=-=-=

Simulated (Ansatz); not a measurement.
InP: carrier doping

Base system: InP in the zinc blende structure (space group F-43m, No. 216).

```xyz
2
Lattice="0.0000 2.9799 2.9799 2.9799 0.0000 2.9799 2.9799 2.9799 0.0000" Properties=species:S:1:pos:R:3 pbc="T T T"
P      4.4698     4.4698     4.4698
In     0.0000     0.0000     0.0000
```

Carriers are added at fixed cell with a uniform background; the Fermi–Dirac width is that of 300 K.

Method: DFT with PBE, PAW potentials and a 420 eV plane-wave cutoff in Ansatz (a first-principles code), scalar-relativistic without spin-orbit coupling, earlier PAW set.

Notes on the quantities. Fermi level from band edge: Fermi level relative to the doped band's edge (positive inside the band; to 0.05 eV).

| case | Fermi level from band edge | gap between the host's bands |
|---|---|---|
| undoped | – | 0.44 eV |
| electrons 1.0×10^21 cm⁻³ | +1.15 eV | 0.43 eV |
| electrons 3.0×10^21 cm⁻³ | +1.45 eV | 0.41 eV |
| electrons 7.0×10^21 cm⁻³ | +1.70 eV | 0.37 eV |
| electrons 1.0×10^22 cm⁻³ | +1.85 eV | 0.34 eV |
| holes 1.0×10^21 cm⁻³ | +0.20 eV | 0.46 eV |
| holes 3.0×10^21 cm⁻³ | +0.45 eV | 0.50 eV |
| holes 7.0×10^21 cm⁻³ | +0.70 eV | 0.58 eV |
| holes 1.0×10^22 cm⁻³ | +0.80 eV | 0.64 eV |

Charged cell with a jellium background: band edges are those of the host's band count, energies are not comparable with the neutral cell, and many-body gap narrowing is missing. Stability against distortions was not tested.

=-=-=

> **EXERCISE**:
From the listing above, output exactly the run of lines that starts with the line containing "eV | 0.37 eV |" and ends with the line containing "eV | 0.64 eV |".

> **WRITTEN RESPONSE**:
| electrons 7.0×10^21 cm⁻³ | +1.70 eV | 0.37 eV |
| electrons 1.0×10^22 cm⁻³ | +1.85 eV | 0.34 eV |
| holes 1.0×10^21 cm⁻³ | +0.20 eV | 0.46 eV |
| holes 3.0×10^21 cm⁻³ | +0.45 eV | 0.50 eV |
| holes 7.0×10^21 cm⁻³ | +0.70 eV | 0.58 eV |
| holes 1.0×10^22 cm⁻³ | +0.80 eV | 0.64 eV |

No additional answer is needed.